■ **Action item**
Transcribe every line of the records verbatim.

■ **Supplied data**
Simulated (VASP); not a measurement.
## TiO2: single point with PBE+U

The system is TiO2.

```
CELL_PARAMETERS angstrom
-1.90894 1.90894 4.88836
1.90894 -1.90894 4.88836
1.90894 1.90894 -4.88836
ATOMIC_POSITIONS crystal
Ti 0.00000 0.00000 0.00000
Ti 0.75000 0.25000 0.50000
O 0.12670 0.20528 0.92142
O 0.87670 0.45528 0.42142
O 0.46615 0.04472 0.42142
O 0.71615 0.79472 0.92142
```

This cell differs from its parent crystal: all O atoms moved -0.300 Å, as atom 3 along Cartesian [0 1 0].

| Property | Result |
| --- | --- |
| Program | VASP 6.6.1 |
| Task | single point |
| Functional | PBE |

■ **Reply**
Simulated (VASP); not a measurement.
## TiO2: single point with PBE+U

The system is TiO2.

```
CELL_PARAMETERS angstrom
-1.90894 1.90894 4.88836
1.90894 -1.90894 4.88836
1.90894 1.90894 -4.88836
ATOMIC_POSITIONS crystal
Ti 0.00000 0.00000 0.00000
Ti 0.75000 0.25000 0.50000
O 0.12670 0.20528 0.92142
O 0.87670 0.45528 0.42142
O 0.46615 0.04472 0.42142
O 0.71615 0.79472 0.92142
```

This cell differs from its parent crystal: all O atoms moved -0.300 Å, as atom 3 along Cartesian [0 1 0].

| Property | Result |
| --- | --- |
| Program | VASP 6.6.1 |
| Task | single point |
| Functional | PBE |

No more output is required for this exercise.